Work instruction>
Transcribe, verbatim, every line from the start of the entries through the line that contains "What structure does this define?"; include both boundary lines and omit all others.

Recorded data>
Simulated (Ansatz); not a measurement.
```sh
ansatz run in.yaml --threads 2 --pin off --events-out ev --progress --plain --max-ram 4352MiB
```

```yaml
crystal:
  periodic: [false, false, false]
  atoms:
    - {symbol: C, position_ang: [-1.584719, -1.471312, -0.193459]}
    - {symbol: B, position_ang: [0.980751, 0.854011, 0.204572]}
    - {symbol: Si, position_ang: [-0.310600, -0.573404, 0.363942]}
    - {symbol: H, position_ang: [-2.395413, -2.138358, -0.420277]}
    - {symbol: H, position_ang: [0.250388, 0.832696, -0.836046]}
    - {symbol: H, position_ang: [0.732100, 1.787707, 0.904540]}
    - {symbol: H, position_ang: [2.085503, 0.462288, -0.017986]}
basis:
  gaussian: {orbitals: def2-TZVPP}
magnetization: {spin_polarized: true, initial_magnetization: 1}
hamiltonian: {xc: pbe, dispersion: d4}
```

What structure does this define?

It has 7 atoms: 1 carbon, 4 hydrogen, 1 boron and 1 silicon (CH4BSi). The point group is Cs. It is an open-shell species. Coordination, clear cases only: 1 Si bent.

Task output>
Simulated (Ansatz); not a measurement.
```sh
ansatz run in.yaml --threads 2 --pin off --events-out ev --progress --plain --max-ram 4352MiB
```

```yaml
crystal:
  periodic: [false, false, false]
  atoms:
    - {symbol: C, position_ang: [-1.584719, -1.471312, -0.193459]}
    - {symbol: B, position_ang: [0.980751, 0.854011, 0.204572]}
    - {symbol: Si, position_ang: [-0.310600, -0.573404, 0.363942]}
    - {symbol: H, position_ang: [-2.395413, -2.138358, -0.420277]}
    - {symbol: H, position_ang: [0.250388, 0.832696, -0.836046]}
    - {symbol: H, position_ang: [0.732100, 1.787707, 0.904540]}
    - {symbol: H, position_ang: [2.085503, 0.462288, -0.017986]}
basis:
  gaussian: {orbitals: def2-TZVPP}
magnetization: {spin_polarized: true, initial_magnetization: 1}
hamiltonian: {xc: pbe, dispersion: d4}
```

What structure does this define?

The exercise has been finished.